▸ Assignment
Find the line with "nearest the viewer?" in the records below. Copy it and every line after it, up to and including the line with "atom to H9?".

▸ Dataset extract
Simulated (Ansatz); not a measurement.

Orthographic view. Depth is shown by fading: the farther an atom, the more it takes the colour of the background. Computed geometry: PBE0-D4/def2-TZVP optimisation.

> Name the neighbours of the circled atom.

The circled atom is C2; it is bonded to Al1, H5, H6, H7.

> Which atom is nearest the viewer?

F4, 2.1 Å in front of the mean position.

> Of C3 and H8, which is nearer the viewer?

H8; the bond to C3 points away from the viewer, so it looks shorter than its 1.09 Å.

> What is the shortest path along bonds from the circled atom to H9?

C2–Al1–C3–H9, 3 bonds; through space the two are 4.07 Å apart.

▸ Exercise answer
> Which atom is nearest the viewer?

F4, 2.1 Å in front of the mean position.

> Of C3 and H8, which is nearer the viewer?

H8; the bond to C3 points away from the viewer, so it looks shorter than its 1.09 Å.

> What is the shortest path along bonds from the circled atom to H9?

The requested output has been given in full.